> Information given
'''

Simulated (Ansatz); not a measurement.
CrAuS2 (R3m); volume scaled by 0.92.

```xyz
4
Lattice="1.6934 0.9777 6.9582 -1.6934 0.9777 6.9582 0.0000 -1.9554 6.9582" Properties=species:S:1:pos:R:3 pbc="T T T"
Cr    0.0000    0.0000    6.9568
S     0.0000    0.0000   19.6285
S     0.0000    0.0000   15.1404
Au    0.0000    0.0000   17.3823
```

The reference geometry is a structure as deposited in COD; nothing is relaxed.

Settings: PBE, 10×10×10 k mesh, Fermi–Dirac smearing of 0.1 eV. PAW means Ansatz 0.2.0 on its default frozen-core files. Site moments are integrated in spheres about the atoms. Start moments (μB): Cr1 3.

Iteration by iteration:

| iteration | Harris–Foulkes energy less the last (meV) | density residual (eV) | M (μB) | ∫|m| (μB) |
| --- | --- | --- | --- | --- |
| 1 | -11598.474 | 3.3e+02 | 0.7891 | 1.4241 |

'''

> Brief
Would you print all of the records exactly as they were given?

> Task solution
Simulated (Ansatz); not a measurement.
CrAuS2 (R3m); volume scaled by 0.92.

```xyz
4
Lattice="1.6934 0.9777 6.9582 -1.6934 0.9777 6.9582 0.0000 -1.9554 6.9582" Properties=species:S:1:pos:R:3 pbc="T T T"
Cr    0.0000    0.0000    6.9568
S     0.0000    0.0000   19.6285
S     0.0000    0.0000   15.1404
Au    0.0000    0.0000   17.3823
```

The reference geometry is a structure as deposited in COD; nothing is relaxed.

Settings: PBE, 10×10×10 k mesh, Fermi–Dirac smearing of 0.1 eV. PAW means Ansatz 0.2.0 on its default frozen-core files. Site moments are integrated in spheres about the atoms. Start moments (μB): Cr1 3.

Iteration by iteration:

| iteration | Harris–Foulkes energy less the last (meV) | density residual (eV) | M (μB) | ∫|m| (μB) |
| --- | --- | --- | --- | --- |
| 1 | -11598.474 | 3.3e+02 | 0.7891 | 1.4241 |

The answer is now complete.